[GIVEN ENTRIES]

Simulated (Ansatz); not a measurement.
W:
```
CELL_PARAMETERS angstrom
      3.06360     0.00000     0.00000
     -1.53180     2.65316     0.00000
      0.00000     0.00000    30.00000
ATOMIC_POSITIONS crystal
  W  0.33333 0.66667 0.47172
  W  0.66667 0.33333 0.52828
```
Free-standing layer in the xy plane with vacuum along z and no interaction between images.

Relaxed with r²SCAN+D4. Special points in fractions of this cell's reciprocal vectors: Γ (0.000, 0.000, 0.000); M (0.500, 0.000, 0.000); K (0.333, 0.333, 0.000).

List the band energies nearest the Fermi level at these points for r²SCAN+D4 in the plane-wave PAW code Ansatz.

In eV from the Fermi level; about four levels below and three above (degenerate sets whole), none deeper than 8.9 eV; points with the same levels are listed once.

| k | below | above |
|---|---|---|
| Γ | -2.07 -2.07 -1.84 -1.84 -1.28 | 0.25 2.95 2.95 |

[/GIVEN ENTRIES]

WORK INSTRUCTION:
Output the entries above exactly, please, with nothing dropped.

WORKED SOLUTION:
Simulated (Ansatz); not a measurement.
W:
```
CELL_PARAMETERS angstrom
      3.06360     0.00000     0.00000
     -1.53180     2.65316     0.00000
      0.00000     0.00000    30.00000
ATOMIC_POSITIONS crystal
  W  0.33333 0.66667 0.47172
  W  0.66667 0.33333 0.52828
```
Free-standing layer in the xy plane with vacuum along z and no interaction between images.

Relaxed with r²SCAN+D4. Special points in fractions of this cell's reciprocal vectors: Γ (0.000, 0.000, 0.000); M (0.500, 0.000, 0.000); K (0.333, 0.333, 0.000).

List the band energies nearest the Fermi level at these points for r²SCAN+D4 in the plane-wave PAW code Ansatz.

In eV from the Fermi level; about four levels below and three above (degenerate sets whole), none deeper than 8.9 eV; points with the same levels are listed once.

| k | below | above |
|---|---|---|
| Γ | -2.07 -2.07 -1.84 -1.84 -1.28 | 0.25 2.95 2.95 |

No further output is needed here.